**Work instruction:** Reproduce all of the material, keeping each line intact.

☆ ☆ ☆ ☆ ☆ ☆ ☆

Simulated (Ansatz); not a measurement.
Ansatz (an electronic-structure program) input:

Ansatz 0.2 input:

☆ ☆ ☆ ☆ ☆ ☆ ☆

**Task solution:**
Simulated (Ansatz); not a measurement.
Ansatz (an electronic-structure program) input:

Ansatz 0.2 input:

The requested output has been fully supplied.